BRIEF - I'd like an exact copy of every line from the start of the entries below through the line containing "Take SrTiO₃ in", please.

====== EXTRACTED ENTRIES ======

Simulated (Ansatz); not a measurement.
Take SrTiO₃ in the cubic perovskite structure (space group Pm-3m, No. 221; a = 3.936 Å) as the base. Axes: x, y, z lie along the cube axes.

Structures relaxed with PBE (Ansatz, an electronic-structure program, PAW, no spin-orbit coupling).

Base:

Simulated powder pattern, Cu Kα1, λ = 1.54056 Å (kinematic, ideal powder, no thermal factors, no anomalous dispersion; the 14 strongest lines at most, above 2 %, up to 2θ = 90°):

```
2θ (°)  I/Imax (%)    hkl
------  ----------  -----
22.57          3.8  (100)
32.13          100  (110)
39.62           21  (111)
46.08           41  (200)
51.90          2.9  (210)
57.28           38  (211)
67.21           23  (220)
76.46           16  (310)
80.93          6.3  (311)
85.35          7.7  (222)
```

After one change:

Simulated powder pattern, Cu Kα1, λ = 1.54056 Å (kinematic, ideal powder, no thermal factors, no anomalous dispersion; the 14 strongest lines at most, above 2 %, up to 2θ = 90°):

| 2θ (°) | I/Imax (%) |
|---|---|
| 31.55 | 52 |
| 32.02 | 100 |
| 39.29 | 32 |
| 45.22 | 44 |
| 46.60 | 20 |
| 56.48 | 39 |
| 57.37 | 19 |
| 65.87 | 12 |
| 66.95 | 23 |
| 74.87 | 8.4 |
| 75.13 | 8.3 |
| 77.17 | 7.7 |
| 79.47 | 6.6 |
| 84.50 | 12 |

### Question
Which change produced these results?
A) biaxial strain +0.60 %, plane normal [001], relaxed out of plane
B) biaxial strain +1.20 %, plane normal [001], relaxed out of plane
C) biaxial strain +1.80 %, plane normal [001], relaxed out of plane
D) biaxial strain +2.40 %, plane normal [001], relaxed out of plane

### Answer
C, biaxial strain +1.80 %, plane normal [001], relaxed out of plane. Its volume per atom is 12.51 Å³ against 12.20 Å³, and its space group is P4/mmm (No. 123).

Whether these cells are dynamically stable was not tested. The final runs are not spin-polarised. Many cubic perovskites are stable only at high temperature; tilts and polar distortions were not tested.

======

WORKED SOLUTION -
Simulated (Ansatz); not a measurement.
Take SrTiO₃ in the cubic perovskite structure (space group Pm-3m, No. 221; a = 3.936 Å) as the base. Axes: x, y, z lie along the cube axes.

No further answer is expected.